****
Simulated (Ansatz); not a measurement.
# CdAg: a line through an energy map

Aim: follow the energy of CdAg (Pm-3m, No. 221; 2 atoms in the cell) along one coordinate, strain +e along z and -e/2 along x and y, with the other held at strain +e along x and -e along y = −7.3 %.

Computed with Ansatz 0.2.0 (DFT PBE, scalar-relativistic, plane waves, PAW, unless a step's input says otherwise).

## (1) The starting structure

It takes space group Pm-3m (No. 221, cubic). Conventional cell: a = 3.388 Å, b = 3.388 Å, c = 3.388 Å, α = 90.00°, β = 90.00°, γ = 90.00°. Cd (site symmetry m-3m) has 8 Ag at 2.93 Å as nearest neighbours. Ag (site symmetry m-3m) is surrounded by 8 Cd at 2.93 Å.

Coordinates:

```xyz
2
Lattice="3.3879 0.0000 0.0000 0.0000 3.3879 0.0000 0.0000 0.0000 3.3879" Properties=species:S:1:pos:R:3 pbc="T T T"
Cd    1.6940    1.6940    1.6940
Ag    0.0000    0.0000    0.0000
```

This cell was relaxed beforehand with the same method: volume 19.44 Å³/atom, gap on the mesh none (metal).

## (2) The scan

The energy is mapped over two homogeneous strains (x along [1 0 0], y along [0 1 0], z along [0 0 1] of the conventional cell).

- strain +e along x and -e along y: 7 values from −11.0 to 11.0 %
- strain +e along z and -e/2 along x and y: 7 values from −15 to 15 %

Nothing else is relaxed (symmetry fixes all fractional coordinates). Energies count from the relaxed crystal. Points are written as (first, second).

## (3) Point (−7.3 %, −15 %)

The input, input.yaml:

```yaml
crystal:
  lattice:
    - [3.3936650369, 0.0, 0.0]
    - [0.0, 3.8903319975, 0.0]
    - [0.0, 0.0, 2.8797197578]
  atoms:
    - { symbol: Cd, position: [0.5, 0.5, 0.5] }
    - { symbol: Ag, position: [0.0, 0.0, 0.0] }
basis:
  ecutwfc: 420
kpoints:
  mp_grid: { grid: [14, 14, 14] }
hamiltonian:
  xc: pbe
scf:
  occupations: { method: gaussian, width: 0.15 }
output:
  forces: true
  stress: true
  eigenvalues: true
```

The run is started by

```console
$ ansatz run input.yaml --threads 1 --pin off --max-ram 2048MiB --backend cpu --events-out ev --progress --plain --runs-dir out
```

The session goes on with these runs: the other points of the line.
****

Return the lines of the listing above exactly as they appear, starting with the first and stopping after the line that holds "Aim: follow the".

Simulated (Ansatz); not a measurement.
# CdAg: a line through an energy map

Aim: follow the energy of CdAg (Pm-3m, No. 221; 2 atoms in the cell) along one coordinate, strain +e along z and -e/2 along x and y, with the other held at strain +e along x and -e along y = −7.3 %.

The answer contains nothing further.